= = = =

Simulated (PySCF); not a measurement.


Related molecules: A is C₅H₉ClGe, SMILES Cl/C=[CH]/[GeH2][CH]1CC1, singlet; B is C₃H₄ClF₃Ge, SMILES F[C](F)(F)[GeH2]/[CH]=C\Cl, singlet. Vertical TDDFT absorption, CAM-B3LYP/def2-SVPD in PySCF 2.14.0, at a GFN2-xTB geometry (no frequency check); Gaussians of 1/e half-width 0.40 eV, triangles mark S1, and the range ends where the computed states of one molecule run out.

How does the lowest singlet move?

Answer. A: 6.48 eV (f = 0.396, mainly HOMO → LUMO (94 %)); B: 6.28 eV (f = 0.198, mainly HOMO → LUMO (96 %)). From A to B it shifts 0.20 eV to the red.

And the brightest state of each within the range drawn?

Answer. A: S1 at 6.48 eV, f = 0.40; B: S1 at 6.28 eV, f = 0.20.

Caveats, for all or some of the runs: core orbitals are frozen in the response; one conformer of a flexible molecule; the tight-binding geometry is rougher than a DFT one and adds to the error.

= = = =

Assignment -> Return the listing above exactly, line for line.

Task answer ->
Simulated (PySCF); not a measurement.


Related molecules: A is C₅H₉ClGe, SMILES Cl/C=[CH]/[GeH2][CH]1CC1, singlet; B is C₃H₄ClF₃Ge, SMILES F[C](F)(F)[GeH2]/[CH]=C\Cl, singlet. Vertical TDDFT absorption, CAM-B3LYP/def2-SVPD in PySCF 2.14.0, at a GFN2-xTB geometry (no frequency check); Gaussians of 1/e half-width 0.40 eV, triangles mark S1, and the range ends where the computed states of one molecule run out.

How does the lowest singlet move?

Answer. A: 6.48 eV (f = 0.396, mainly HOMO → LUMO (94 %)); B: 6.28 eV (f = 0.198, mainly HOMO → LUMO (96 %)). From A to B it shifts 0.20 eV to the red.

And the brightest state of each within the range drawn?

Answer. A: S1 at 6.48 eV, f = 0.40; B: S1 at 6.28 eV, f = 0.20.

Caveats, for all or some of the runs: core orbitals are frozen in the response; one conformer of a flexible molecule; the tight-binding geometry is rougher than a DFT one and adds to the error.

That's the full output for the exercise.